Activity: Word for word, return the lines from the top of the listing to the line containing "## (1) Starting point", both ends included, and no others.

++++++++++
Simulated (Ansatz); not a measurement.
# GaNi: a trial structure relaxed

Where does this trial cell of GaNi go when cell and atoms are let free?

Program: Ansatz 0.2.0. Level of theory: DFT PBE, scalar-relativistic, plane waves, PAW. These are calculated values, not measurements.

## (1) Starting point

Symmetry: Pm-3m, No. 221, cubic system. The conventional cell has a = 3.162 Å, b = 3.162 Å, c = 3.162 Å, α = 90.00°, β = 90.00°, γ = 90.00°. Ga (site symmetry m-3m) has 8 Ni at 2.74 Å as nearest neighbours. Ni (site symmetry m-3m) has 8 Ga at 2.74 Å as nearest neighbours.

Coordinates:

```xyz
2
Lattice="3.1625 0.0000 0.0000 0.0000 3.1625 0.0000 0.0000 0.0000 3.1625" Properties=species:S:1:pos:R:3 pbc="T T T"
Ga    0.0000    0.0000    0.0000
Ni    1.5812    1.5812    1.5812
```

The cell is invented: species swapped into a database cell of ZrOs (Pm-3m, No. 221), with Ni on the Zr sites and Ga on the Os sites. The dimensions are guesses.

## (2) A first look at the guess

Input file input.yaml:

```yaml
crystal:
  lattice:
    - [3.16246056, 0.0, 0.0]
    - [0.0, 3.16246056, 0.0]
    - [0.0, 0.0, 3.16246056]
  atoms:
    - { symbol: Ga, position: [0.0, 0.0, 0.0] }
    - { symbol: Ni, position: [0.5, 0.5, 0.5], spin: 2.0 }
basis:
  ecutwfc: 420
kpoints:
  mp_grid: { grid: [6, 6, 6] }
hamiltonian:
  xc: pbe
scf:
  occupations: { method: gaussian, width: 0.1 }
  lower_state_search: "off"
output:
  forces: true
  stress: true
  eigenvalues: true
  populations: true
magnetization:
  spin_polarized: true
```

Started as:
++++++++++

Worked solution:
Simulated (Ansatz); not a measurement.
# GaNi: a trial structure relaxed

Where does this trial cell of GaNi go when cell and atoms are let free?

Program: Ansatz 0.2.0. Level of theory: DFT PBE, scalar-relativistic, plane waves, PAW. These are calculated values, not measurements.

## (1) Starting point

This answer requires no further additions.